ENTRIES SHOWN.
---*---

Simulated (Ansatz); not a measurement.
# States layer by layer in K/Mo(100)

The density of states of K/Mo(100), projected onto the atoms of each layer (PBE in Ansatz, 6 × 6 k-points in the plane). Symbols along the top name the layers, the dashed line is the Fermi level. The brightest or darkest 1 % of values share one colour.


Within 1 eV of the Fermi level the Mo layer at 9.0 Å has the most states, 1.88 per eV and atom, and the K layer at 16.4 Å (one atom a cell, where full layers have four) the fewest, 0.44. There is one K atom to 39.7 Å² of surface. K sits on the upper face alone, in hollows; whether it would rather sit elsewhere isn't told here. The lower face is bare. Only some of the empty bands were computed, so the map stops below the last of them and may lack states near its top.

---*---

TASK ITEM.
Every record above has to appear again, word for word.

ANSWER BOX.
Simulated (Ansatz); not a measurement.
# States layer by layer in K/Mo(100)

The density of states of K/Mo(100), projected onto the atoms of each layer (PBE in Ansatz, 6 × 6 k-points in the plane). Symbols along the top name the layers, the dashed line is the Fermi level. The brightest or darkest 1 % of values share one colour.


Within 1 eV of the Fermi level the Mo layer at 9.0 Å has the most states, 1.88 per eV and atom, and the K layer at 16.4 Å (one atom a cell, where full layers have four) the fewest, 0.44. There is one K atom to 39.7 Å² of surface. K sits on the upper face alone, in hollows; whether it would rather sit elsewhere isn't told here. The lower face is bare. Only some of the empty bands were computed, so the map stops below the last of them and may lack states near its top.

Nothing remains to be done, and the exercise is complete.